◆ ◆ ◆ ◆ ◆ ◆ ◆

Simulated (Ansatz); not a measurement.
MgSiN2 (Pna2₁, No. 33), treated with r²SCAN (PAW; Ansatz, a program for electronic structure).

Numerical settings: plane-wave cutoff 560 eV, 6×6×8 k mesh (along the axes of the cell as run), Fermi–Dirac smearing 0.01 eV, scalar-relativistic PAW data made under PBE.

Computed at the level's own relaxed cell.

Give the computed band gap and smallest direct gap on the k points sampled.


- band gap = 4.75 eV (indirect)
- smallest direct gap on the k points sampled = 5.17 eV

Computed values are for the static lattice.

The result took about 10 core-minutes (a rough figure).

◆ ◆ ◆ ◆ ◆ ◆ ◆

Your answer must consist of every line above, reproduced exactly.

Simulated (Ansatz); not a measurement.
MgSiN2 (Pna2₁, No. 33), treated with r²SCAN (PAW; Ansatz, a program for electronic structure).

Numerical settings: plane-wave cutoff 560 eV, 6×6×8 k mesh (along the axes of the cell as run), Fermi–Dirac smearing 0.01 eV, scalar-relativistic PAW data made under PBE.

Computed at the level's own relaxed cell.

Give the computed band gap and smallest direct gap on the k points sampled.


- band gap = 4.75 eV (indirect)
- smallest direct gap on the k points sampled = 5.17 eV

Computed values are for the static lattice.

The result took about 10 core-minutes (a rough figure).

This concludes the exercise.